» Action item:
Transcribe the stretch of entries below from the line with "# O_i (6-fold" through the line with "## Step 1: Starting point", exactly and with both ends included; leave out all other lines.

» Record excerpts:
● ● ●

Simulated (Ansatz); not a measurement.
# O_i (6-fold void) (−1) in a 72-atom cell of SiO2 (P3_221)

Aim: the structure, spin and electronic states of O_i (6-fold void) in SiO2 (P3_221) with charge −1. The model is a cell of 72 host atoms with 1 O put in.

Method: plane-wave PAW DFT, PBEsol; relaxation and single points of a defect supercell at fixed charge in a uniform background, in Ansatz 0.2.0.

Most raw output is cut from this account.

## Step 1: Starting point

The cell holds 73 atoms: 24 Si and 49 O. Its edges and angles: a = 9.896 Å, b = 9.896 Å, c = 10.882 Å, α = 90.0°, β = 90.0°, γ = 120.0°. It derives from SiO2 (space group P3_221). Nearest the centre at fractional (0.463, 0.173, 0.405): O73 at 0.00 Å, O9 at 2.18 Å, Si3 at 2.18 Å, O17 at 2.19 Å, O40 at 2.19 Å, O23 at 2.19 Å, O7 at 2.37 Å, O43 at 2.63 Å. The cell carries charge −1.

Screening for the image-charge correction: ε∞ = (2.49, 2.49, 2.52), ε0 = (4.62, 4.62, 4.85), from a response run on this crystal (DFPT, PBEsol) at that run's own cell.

● ● ●

» Answer section:
# O_i (6-fold void) (−1) in a 72-atom cell of SiO2 (P3_221)

Aim: the structure, spin and electronic states of O_i (6-fold void) in SiO2 (P3_221) with charge −1. The model is a cell of 72 host atoms with 1 O put in.

Method: plane-wave PAW DFT, PBEsol; relaxation and single points of a defect supercell at fixed charge in a uniform background, in Ansatz 0.2.0.

Most raw output is cut from this account.

## Step 1: Starting point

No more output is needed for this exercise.